DATA SUPPLIED:
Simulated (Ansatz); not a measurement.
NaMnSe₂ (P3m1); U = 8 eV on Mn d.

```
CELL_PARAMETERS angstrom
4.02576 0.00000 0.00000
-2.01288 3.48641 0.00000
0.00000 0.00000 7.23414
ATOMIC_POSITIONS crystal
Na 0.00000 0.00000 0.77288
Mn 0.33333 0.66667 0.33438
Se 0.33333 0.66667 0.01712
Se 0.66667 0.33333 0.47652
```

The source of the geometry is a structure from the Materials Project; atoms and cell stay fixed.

ACTIVITY: Return every entry exactly.

TASK RESPONSE:
Simulated (Ansatz); not a measurement.
NaMnSe₂ (P3m1); U = 8 eV on Mn d.

```
CELL_PARAMETERS angstrom
4.02576 0.00000 0.00000
-2.01288 3.48641 0.00000
0.00000 0.00000 7.23414
ATOMIC_POSITIONS crystal
Na 0.00000 0.00000 0.77288
Mn 0.33333 0.66667 0.33438
Se 0.33333 0.66667 0.01712
Se 0.66667 0.33333 0.47652
```

The source of the geometry is a structure from the Materials Project; atoms and cell stay fixed.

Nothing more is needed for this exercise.